[INFORMATION SUPPLIED — start]

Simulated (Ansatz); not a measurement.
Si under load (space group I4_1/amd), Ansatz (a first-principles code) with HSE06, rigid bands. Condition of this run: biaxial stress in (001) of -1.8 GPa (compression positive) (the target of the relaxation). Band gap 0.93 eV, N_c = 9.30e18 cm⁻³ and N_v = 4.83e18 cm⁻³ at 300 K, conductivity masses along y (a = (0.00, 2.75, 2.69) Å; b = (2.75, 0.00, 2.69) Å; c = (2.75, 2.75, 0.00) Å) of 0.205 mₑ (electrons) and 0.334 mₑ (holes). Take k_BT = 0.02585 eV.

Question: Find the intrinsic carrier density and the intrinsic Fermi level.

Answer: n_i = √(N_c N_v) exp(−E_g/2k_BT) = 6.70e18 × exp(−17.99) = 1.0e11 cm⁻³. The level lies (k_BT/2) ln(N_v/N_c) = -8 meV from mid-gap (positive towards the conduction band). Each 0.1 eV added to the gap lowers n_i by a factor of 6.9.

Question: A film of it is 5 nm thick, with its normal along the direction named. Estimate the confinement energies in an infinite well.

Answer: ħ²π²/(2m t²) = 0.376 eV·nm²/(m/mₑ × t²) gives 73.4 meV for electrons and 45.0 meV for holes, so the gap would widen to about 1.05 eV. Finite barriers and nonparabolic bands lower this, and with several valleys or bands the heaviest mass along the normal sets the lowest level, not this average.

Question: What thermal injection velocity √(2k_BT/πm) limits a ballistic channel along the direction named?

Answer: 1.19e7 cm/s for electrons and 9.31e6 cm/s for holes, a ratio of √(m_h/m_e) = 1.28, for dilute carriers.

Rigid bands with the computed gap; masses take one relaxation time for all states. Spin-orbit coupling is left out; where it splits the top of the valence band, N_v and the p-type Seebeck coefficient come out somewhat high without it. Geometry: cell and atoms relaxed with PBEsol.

[INFORMATION SUPPLIED — finish]

▶ [ACTIVITY]:
Give only the lines from the one holding "Question: Find the" through the one holding "Question: What thermal", each restated exactly as it appears above.

▶ [ANSWER SPACE]:
Question: Find the intrinsic carrier density and the intrinsic Fermi level.

Answer: n_i = √(N_c N_v) exp(−E_g/2k_BT) = 6.70e18 × exp(−17.99) = 1.0e11 cm⁻³. The level lies (k_BT/2) ln(N_v/N_c) = -8 meV from mid-gap (positive towards the conduction band). Each 0.1 eV added to the gap lowers n_i by a factor of 6.9.

Question: A film of it is 5 nm thick, with its normal along the direction named. Estimate the confinement energies in an infinite well.

Answer: ħ²π²/(2m t²) = 0.376 eV·nm²/(m/mₑ × t²) gives 73.4 meV for electrons and 45.0 meV for holes, so the gap would widen to about 1.05 eV. Finite barriers and nonparabolic bands lower this, and with several valleys or bands the heaviest mass along the normal sets the lowest level, not this average.

Question: What thermal injection velocity √(2k_BT/πm) limits a ballistic channel along the direction named?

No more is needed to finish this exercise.